Work instruction: For every record here, output an exact copy.

════════
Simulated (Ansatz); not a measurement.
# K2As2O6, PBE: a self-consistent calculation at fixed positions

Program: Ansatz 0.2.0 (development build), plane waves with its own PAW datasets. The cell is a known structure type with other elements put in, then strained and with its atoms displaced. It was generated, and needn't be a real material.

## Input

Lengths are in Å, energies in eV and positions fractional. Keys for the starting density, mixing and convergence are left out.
════════

Answer space:
Simulated (Ansatz); not a measurement.
# K2As2O6, PBE: a self-consistent calculation at fixed positions

Program: Ansatz 0.2.0 (development build), plane waves with its own PAW datasets. The cell is a known structure type with other elements put in, then strained and with its atoms displaced. It was generated, and needn't be a real material.

## Input

Lengths are in Å, energies in eV and positions fractional. Keys for the starting density, mixing and convergence are left out.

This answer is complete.